+---+

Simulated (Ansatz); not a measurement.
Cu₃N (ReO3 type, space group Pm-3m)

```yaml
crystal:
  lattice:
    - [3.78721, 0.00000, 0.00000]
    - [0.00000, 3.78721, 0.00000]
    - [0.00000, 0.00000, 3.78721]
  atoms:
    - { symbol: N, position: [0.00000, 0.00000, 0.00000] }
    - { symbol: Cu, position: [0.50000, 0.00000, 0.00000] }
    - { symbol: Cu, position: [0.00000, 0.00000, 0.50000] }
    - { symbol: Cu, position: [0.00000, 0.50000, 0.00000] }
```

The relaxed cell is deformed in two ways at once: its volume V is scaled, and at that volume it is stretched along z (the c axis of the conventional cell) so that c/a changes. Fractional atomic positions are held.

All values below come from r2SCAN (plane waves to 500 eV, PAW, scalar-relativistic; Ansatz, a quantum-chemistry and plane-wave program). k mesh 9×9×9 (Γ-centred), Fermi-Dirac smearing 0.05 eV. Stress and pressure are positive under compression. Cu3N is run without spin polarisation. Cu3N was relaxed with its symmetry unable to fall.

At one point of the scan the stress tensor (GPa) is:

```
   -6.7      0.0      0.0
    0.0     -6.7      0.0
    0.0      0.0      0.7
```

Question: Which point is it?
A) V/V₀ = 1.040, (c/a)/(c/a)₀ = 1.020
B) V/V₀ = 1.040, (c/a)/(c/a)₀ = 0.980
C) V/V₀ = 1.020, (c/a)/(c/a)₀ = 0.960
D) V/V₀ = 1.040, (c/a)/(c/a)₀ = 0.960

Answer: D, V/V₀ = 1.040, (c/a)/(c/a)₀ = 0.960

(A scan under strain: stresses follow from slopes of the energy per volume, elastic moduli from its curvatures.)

+---+

__WORK TASK__: All lines in the listing above between the line with "All values below" and the line with "Answer: D, V/V₀ = 1.040, (c/a)/(c/a)₀ = 0.960", inclusive, should be set down exactly, and no line outside that range.

__EXERCISE RESPONSE__:
All values below come from r2SCAN (plane waves to 500 eV, PAW, scalar-relativistic; Ansatz, a quantum-chemistry and plane-wave program). k mesh 9×9×9 (Γ-centred), Fermi-Dirac smearing 0.05 eV. Stress and pressure are positive under compression. Cu3N is run without spin polarisation. Cu3N was relaxed with its symmetry unable to fall.

At one point of the scan the stress tensor (GPa) is:

```
   -6.7      0.0      0.0
    0.0     -6.7      0.0
    0.0      0.0      0.7
```

Question: Which point is it?
A) V/V₀ = 1.040, (c/a)/(c/a)₀ = 1.020
B) V/V₀ = 1.040, (c/a)/(c/a)₀ = 0.980
C) V/V₀ = 1.020, (c/a)/(c/a)₀ = 0.960
D) V/V₀ = 1.040, (c/a)/(c/a)₀ = 0.960

Answer: D, V/V₀ = 1.040, (c/a)/(c/a)₀ = 0.960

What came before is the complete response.